★ ★ ★ ★
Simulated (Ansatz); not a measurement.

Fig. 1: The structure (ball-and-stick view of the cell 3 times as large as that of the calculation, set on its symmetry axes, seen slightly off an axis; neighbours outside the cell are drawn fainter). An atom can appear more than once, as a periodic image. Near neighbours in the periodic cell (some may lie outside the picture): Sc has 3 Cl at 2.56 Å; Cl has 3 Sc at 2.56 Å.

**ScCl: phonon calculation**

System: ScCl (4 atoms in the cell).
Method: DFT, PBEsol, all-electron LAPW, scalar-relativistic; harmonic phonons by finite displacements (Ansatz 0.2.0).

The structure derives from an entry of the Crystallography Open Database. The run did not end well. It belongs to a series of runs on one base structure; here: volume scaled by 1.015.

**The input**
★ ★ ★ ★

▶ _Required action_:
All the entries should be output exactly as given.

▶ _Answer space_:
Simulated (Ansatz); not a measurement.

Fig. 1: The structure (ball-and-stick view of the cell 3 times as large as that of the calculation, set on its symmetry axes, seen slightly off an axis; neighbours outside the cell are drawn fainter). An atom can appear more than once, as a periodic image. Near neighbours in the periodic cell (some may lie outside the picture): Sc has 3 Cl at 2.56 Å; Cl has 3 Sc at 2.56 Å.

**ScCl: phonon calculation**

System: ScCl (4 atoms in the cell).
Method: DFT, PBEsol, all-electron LAPW, scalar-relativistic; harmonic phonons by finite displacements (Ansatz 0.2.0).

The structure derives from an entry of the Crystallography Open Database. The run did not end well. It belongs to a series of runs on one base structure; here: volume scaled by 1.015.

**The input**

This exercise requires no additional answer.